Supplied material: Begin

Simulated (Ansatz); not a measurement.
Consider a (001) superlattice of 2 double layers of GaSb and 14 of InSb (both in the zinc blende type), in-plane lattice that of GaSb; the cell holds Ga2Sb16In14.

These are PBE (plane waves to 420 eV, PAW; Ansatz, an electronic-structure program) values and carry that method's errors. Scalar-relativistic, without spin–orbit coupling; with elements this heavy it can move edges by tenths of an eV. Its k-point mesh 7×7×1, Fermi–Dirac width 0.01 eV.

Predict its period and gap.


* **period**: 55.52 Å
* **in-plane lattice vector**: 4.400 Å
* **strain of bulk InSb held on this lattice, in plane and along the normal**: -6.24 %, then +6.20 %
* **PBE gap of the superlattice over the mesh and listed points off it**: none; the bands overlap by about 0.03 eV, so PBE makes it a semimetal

Supplied material: End

- _Required action_
Each line of the data above is to be duplicated exactly.

- _Your response_
Simulated (Ansatz); not a measurement.
Consider a (001) superlattice of 2 double layers of GaSb and 14 of InSb (both in the zinc blende type), in-plane lattice that of GaSb; the cell holds Ga2Sb16In14.

These are PBE (plane waves to 420 eV, PAW; Ansatz, an electronic-structure program) values and carry that method's errors. Scalar-relativistic, without spin–orbit coupling; with elements this heavy it can move edges by tenths of an eV. Its k-point mesh 7×7×1, Fermi–Dirac width 0.01 eV.

Predict its period and gap.


* **period**: 55.52 Å
* **in-plane lattice vector**: 4.400 Å
* **strain of bulk InSb held on this lattice, in plane and along the normal**: -6.24 %, then +6.20 %
* **PBE gap of the superlattice over the mesh and listed points off it**: none; the bands overlap by about 0.03 eV, so PBE makes it a semimetal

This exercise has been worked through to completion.